_Work task:_ Would you print the records below without changing anything?

══════════

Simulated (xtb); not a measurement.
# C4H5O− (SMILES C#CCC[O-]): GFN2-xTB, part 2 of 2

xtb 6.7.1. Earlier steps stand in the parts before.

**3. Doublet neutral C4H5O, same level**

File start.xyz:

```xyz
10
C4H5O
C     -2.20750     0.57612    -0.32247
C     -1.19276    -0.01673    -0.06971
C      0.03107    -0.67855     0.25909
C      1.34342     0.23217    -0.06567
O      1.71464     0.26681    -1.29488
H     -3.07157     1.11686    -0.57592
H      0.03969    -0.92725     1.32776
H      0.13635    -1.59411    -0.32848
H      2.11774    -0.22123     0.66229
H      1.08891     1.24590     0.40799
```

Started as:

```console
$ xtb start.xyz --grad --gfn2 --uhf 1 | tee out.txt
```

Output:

══════════

_Exercise output:_
Simulated (xtb); not a measurement.
# C4H5O− (SMILES C#CCC[O-]): GFN2-xTB, part 2 of 2

xtb 6.7.1. Earlier steps stand in the parts before.

**3. Doublet neutral C4H5O, same level**

File start.xyz:

```xyz
10
C4H5O
C     -2.20750     0.57612    -0.32247
C     -1.19276    -0.01673    -0.06971
C      0.03107    -0.67855     0.25909
C      1.34342     0.23217    -0.06567
O      1.71464     0.26681    -1.29488
H     -3.07157     1.11686    -0.57592
H      0.03969    -0.92725     1.32776
H      0.13635    -1.59411    -0.32848
H      2.11774    -0.22123     0.66229
H      1.08891     1.24590     0.40799
```

Started as:

```console
$ xtb start.xyz --grad --gfn2 --uhf 1 | tee out.txt
```

Output:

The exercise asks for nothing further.